## Action item
When the line containing "Wanted: the geometry" is reached, include it and end there; set down verbatim every line before it, starting at the top of the records.

## Records shown
★ ★ ★ ★ ★

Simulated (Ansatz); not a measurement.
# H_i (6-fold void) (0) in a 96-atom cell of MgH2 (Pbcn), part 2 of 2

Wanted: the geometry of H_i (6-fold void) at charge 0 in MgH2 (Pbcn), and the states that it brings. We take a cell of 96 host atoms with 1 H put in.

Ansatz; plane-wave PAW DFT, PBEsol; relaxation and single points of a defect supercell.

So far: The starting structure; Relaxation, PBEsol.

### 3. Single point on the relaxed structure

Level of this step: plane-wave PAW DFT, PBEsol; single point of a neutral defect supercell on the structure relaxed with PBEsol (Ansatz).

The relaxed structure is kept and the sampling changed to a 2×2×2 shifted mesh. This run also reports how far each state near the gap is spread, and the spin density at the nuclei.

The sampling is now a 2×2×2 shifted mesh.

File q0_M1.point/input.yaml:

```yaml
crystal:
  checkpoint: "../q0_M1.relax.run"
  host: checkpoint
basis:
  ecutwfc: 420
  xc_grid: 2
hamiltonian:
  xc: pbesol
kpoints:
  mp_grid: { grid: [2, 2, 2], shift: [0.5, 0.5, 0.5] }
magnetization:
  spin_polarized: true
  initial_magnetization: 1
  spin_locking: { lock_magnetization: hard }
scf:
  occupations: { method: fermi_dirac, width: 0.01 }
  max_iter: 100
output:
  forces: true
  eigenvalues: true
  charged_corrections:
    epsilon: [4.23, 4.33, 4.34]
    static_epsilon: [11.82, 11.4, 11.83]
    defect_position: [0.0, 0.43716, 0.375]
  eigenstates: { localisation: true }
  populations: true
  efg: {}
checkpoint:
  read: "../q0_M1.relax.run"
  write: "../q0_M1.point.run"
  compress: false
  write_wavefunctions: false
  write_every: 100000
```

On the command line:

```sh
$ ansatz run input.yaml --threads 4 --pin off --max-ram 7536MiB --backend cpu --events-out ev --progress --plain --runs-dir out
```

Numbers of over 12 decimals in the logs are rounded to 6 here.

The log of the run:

★ ★ ★ ★ ★

## Written solution
Simulated (Ansatz); not a measurement.
# H_i (6-fold void) (0) in a 96-atom cell of MgH2 (Pbcn), part 2 of 2

Wanted: the geometry of H_i (6-fold void) at charge 0 in MgH2 (Pbcn), and the states that it brings. We take a cell of 96 host atoms with 1 H put in.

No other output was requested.